Repeat the lines from the line with "# MgTe: band edges and thermopower" to the line with "MgTe (space group" in the listing below, keeping both end lines and adding nothing.

• [Information given]
# # # #

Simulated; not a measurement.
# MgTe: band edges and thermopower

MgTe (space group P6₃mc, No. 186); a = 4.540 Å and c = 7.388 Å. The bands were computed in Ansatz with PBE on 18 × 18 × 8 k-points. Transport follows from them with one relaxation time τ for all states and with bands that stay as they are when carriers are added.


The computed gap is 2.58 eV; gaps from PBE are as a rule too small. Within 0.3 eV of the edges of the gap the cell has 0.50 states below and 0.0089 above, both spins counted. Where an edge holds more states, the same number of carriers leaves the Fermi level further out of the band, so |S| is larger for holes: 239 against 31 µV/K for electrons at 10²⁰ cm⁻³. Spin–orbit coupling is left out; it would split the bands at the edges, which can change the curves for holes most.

# # # #

• [Response area]
# MgTe: band edges and thermopower

MgTe (space group P6₃mc, No. 186); a = 4.540 Å and c = 7.388 Å. The bands were computed in Ansatz with PBE on 18 × 18 × 8 k-points. Transport follows from them with one relaxation time τ for all states and with bands that stay as they are when carriers are added.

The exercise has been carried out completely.